- [Listed records]
____________________

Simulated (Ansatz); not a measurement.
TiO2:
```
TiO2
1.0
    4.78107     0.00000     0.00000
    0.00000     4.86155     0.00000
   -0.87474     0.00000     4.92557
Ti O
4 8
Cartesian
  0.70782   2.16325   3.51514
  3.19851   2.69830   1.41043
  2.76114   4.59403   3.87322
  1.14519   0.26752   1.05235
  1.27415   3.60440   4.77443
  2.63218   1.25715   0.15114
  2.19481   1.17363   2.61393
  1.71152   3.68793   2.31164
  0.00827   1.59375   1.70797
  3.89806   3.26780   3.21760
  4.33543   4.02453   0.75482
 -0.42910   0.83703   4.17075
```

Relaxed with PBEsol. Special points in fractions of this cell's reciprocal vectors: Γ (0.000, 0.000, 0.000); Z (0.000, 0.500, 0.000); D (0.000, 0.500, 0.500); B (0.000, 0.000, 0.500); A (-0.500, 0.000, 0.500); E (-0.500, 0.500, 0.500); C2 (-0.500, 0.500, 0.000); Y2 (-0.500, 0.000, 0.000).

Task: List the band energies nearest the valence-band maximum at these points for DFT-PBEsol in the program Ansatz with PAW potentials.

____________________

- [Activity]
Output every entry exactly.

- [Problem solution]
Simulated (Ansatz); not a measurement.
TiO2:
```
TiO2
1.0
    4.78107     0.00000     0.00000
    0.00000     4.86155     0.00000
   -0.87474     0.00000     4.92557
Ti O
4 8
Cartesian
  0.70782   2.16325   3.51514
  3.19851   2.69830   1.41043
  2.76114   4.59403   3.87322
  1.14519   0.26752   1.05235
  1.27415   3.60440   4.77443
  2.63218   1.25715   0.15114
  2.19481   1.17363   2.61393
  1.71152   3.68793   2.31164
  0.00827   1.59375   1.70797
  3.89806   3.26780   3.21760
  4.33543   4.02453   0.75482
 -0.42910   0.83703   4.17075
```

Relaxed with PBEsol. Special points in fractions of this cell's reciprocal vectors: Γ (0.000, 0.000, 0.000); Z (0.000, 0.500, 0.000); D (0.000, 0.500, 0.500); B (0.000, 0.000, 0.500); A (-0.500, 0.000, 0.500); E (-0.500, 0.500, 0.500); C2 (-0.500, 0.500, 0.000); Y2 (-0.500, 0.000, 0.000).

Task: List the band energies nearest the valence-band maximum at these points for DFT-PBEsol in the program Ansatz with PAW potentials.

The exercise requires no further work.